▶ **Work task**: Only one stretch of the listing below is wanted: every line from the first to the line containing "Quantum ESPRESSO 8.0", set down exactly.

[[ Recorded data open ]]

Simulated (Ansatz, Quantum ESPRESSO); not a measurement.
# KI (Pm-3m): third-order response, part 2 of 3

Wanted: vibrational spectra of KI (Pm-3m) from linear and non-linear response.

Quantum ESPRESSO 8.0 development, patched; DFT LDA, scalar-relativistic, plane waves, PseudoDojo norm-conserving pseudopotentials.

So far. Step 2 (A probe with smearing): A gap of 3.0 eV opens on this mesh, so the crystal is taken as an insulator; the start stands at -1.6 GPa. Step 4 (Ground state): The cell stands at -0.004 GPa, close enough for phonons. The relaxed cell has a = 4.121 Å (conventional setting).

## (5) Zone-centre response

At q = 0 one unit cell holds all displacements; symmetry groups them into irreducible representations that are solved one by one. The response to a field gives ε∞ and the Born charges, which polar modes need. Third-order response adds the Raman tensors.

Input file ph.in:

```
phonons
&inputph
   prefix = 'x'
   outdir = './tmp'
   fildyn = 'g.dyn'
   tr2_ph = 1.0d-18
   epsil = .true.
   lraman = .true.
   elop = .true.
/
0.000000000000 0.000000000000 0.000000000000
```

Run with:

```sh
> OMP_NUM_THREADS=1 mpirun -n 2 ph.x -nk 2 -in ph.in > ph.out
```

[[ Recorded data closed ]]

▶ **Written solution**:
Simulated (Ansatz, Quantum ESPRESSO); not a measurement.
# KI (Pm-3m): third-order response, part 2 of 3

Wanted: vibrational spectra of KI (Pm-3m) from linear and non-linear response.

Quantum ESPRESSO 8.0 development, patched; DFT LDA, scalar-relativistic, plane waves, PseudoDojo norm-conserving pseudopotentials.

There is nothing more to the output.